Read the data and repeat all of it exactly.

==== RECORDED DATA ====
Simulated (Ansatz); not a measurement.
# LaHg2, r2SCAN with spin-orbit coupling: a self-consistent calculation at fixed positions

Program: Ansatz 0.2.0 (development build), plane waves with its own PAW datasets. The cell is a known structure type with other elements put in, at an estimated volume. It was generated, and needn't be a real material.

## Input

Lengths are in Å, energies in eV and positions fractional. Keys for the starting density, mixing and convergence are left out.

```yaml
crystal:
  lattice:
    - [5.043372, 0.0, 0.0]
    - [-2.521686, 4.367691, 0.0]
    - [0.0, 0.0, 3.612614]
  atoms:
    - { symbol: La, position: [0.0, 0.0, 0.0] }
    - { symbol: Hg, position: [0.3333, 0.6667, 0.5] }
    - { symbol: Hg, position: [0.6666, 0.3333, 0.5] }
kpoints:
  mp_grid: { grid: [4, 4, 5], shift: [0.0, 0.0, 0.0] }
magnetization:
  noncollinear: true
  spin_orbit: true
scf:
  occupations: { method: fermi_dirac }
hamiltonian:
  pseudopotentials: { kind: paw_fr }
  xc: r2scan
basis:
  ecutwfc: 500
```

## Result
====

EXPECTED ANSWER:
Simulated (Ansatz); not a measurement.
# LaHg2, r2SCAN with spin-orbit coupling: a self-consistent calculation at fixed positions

Program: Ansatz 0.2.0 (development build), plane waves with its own PAW datasets. The cell is a known structure type with other elements put in, at an estimated volume. It was generated, and needn't be a real material.

## Input

Lengths are in Å, energies in eV and positions fractional. Keys for the starting density, mixing and convergence are left out.

```yaml
crystal:
  lattice:
    - [5.043372, 0.0, 0.0]
    - [-2.521686, 4.367691, 0.0]
    - [0.0, 0.0, 3.612614]
  atoms:
    - { symbol: La, position: [0.0, 0.0, 0.0] }
    - { symbol: Hg, position: [0.3333, 0.6667, 0.5] }
    - { symbol: Hg, position: [0.6666, 0.3333, 0.5] }
kpoints:
  mp_grid: { grid: [4, 4, 5], shift: [0.0, 0.0, 0.0] }
magnetization:
  noncollinear: true
  spin_orbit: true
scf:
  occupations: { method: fermi_dirac }
hamiltonian:
  pseudopotentials: { kind: paw_fr }
  xc: r2scan
basis:
  ecutwfc: 500
```

## Result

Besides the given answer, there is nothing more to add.